WORK REQUEST - When every entry has been read, print each one back exactly.

EXTRACTED ENTRIES -
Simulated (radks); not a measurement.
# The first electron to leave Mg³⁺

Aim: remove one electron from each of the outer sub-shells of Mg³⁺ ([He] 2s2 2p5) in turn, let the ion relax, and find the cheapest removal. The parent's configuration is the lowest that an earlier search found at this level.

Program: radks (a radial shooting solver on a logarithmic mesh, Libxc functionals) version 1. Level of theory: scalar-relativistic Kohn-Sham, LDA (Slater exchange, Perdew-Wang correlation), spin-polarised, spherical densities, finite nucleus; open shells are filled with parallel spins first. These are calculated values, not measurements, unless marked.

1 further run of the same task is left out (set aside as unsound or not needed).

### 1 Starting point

ANSWER AREA -
Simulated (radks); not a measurement.
# The first electron to leave Mg³⁺

Aim: remove one electron from each of the outer sub-shells of Mg³⁺ ([He] 2s2 2p5) in turn, let the ion relax, and find the cheapest removal. The parent's configuration is the lowest that an earlier search found at this level.

Program: radks (a radial shooting solver on a logarithmic mesh, Libxc functionals) version 1. Level of theory: scalar-relativistic Kohn-Sham, LDA (Slater exchange, Perdew-Wang correlation), spin-polarised, spherical densities, finite nucleus; open shells are filled with parallel spins first. These are calculated values, not measurements, unless marked.

1 further run of the same task is left out (set aside as unsound or not needed).

### 1 Starting point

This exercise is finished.